________________

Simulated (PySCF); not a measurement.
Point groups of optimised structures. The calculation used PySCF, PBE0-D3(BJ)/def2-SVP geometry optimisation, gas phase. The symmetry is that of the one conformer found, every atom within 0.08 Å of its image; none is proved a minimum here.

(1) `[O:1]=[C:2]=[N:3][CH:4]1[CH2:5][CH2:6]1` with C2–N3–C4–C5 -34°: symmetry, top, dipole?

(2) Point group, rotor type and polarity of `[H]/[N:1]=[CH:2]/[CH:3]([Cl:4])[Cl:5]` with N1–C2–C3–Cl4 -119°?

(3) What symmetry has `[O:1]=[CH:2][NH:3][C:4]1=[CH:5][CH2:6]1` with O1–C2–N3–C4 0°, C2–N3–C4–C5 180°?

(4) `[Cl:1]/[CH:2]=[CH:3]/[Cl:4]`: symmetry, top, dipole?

________________

▶ WORK REQUEST:
Nothing in the data may be omitted; transcribe it exactly.

▶ WORKED SOLUTION:
Simulated (PySCF); not a measurement.
Point groups of optimised structures. The calculation used PySCF, PBE0-D3(BJ)/def2-SVP geometry optimisation, gas phase. The symmetry is that of the one conformer found, every atom within 0.08 Å of its image; none is proved a minimum here.

(1) `[O:1]=[C:2]=[N:3][CH:4]1[CH2:5][CH2:6]1` with C2–N3–C4–C5 -34°: symmetry, top, dipole?

(2) Point group, rotor type and polarity of `[H]/[N:1]=[CH:2]/[CH:3]([Cl:4])[Cl:5]` with N1–C2–C3–Cl4 -119°?

(3) What symmetry has `[O:1]=[CH:2][NH:3][C:4]1=[CH:5][CH2:6]1` with O1–C2–N3–C4 0°, C2–N3–C4–C5 180°?

(4) `[Cl:1]/[CH:2]=[CH:3]/[Cl:4]`: symmetry, top, dipole?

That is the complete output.